▶ _DATASET EXCERPTS_
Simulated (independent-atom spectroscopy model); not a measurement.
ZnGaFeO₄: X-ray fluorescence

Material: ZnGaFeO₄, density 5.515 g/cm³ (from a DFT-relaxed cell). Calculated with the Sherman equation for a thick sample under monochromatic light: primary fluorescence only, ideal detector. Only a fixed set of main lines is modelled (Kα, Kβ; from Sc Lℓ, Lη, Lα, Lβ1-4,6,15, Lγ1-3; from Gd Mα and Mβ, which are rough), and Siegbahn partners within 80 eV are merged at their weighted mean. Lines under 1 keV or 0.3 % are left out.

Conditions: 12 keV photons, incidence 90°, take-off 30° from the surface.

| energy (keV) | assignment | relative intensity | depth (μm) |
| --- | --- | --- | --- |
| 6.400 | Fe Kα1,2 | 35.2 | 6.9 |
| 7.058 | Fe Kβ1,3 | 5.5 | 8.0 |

▶ _WORK INSTRUCTION_
Repeat the material in full. Change nothing.

▶ _YOUR RESPONSE_
Simulated (independent-atom spectroscopy model); not a measurement.
ZnGaFeO₄: X-ray fluorescence

Material: ZnGaFeO₄, density 5.515 g/cm³ (from a DFT-relaxed cell). Calculated with the Sherman equation for a thick sample under monochromatic light: primary fluorescence only, ideal detector. Only a fixed set of main lines is modelled (Kα, Kβ; from Sc Lℓ, Lη, Lα, Lβ1-4,6,15, Lγ1-3; from Gd Mα and Mβ, which are rough), and Siegbahn partners within 80 eV are merged at their weighted mean. Lines under 1 keV or 0.3 % are left out.

Conditions: 12 keV photons, incidence 90°, take-off 30° from the surface.

| energy (keV) | assignment | relative intensity | depth (μm) |
| --- | --- | --- | --- |
| 6.400 | Fe Kα1,2 | 35.2 | 6.9 |
| 7.058 | Fe Kβ1,3 | 5.5 | 8.0 |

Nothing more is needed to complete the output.